-- Opening Marker --

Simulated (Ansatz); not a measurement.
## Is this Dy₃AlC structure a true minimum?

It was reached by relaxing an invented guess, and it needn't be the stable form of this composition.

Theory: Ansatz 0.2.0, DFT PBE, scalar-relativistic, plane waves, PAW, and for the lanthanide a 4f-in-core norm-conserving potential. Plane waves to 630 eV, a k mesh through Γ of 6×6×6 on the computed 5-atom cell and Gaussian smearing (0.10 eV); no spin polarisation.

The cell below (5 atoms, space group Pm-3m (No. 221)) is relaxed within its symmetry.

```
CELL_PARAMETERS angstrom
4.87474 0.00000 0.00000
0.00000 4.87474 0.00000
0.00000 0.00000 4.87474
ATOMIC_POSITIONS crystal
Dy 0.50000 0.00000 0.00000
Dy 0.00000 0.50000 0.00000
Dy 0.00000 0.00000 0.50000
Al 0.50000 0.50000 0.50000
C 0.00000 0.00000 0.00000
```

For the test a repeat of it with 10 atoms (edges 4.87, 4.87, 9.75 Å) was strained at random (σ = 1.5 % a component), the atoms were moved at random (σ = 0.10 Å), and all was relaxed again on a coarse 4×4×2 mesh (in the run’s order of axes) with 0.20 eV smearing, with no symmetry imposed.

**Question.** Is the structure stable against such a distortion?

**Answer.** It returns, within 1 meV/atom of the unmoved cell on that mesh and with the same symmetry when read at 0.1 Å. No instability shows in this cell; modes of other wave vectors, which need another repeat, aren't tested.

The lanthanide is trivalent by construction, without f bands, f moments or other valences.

-- Closing Marker --

* _WORK REQUEST_:
Starting at the first line of the records above, please copy every line exactly through the line containing "repeat, aren't tested.", and stop there.

* _ANSWER SECTION_:
Simulated (Ansatz); not a measurement.
## Is this Dy₃AlC structure a true minimum?

It was reached by relaxing an invented guess, and it needn't be the stable form of this composition.

Theory: Ansatz 0.2.0, DFT PBE, scalar-relativistic, plane waves, PAW, and for the lanthanide a 4f-in-core norm-conserving potential. Plane waves to 630 eV, a k mesh through Γ of 6×6×6 on the computed 5-atom cell and Gaussian smearing (0.10 eV); no spin polarisation.

The cell below (5 atoms, space group Pm-3m (No. 221)) is relaxed within its symmetry.

```
CELL_PARAMETERS angstrom
4.87474 0.00000 0.00000
0.00000 4.87474 0.00000
0.00000 0.00000 4.87474
ATOMIC_POSITIONS crystal
Dy 0.50000 0.00000 0.00000
Dy 0.00000 0.50000 0.00000
Dy 0.00000 0.00000 0.50000
Al 0.50000 0.50000 0.50000
C 0.00000 0.00000 0.00000
```

For the test a repeat of it with 10 atoms (edges 4.87, 4.87, 9.75 Å) was strained at random (σ = 1.5 % a component), the atoms were moved at random (σ = 0.10 Å), and all was relaxed again on a coarse 4×4×2 mesh (in the run’s order of axes) with 0.20 eV smearing, with no symmetry imposed.

**Question.** Is the structure stable against such a distortion?

**Answer.** It returns, within 1 meV/atom of the unmoved cell on that mesh and with the same symmetry when read at 0.1 Å. No instability shows in this cell; modes of other wave vectors, which need another repeat, aren't tested.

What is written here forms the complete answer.